Records supplied:
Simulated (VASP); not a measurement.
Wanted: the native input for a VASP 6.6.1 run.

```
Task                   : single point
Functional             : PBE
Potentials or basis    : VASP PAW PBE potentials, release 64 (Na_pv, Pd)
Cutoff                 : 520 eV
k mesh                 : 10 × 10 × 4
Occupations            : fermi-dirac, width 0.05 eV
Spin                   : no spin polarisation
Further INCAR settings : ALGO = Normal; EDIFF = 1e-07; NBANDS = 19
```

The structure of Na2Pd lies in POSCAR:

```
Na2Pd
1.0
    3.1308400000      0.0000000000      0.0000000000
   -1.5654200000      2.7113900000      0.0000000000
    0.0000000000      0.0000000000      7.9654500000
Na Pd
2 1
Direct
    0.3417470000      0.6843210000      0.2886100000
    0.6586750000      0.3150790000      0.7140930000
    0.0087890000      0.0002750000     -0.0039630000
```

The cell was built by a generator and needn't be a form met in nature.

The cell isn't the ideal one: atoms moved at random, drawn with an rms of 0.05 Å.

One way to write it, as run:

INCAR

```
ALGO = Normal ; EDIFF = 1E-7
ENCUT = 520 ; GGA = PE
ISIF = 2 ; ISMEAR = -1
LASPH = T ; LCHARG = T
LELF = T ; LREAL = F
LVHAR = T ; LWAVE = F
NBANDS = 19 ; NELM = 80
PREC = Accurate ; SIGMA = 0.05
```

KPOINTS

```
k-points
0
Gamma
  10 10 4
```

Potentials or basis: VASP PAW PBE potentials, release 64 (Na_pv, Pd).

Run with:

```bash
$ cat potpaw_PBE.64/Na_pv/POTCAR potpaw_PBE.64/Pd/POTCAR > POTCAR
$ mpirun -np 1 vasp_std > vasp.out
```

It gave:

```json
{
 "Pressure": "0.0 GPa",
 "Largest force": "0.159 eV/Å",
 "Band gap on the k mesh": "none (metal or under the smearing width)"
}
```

Requirement: The stretch of entries above that starts with the line containing "The structure of" and goes on through the line containing "The cell was" is to be transcribed exactly, and no other line is to be transcribed.

Your response:
The structure of Na2Pd lies in POSCAR:

```
Na2Pd
1.0
    3.1308400000      0.0000000000      0.0000000000
   -1.5654200000      2.7113900000      0.0000000000
    0.0000000000      0.0000000000      7.9654500000
Na Pd
2 1
Direct
    0.3417470000      0.6843210000      0.2886100000
    0.6586750000      0.3150790000      0.7140930000
    0.0087890000      0.0002750000     -0.0039630000
```

The cell was built by a generator and needn't be a form met in nature.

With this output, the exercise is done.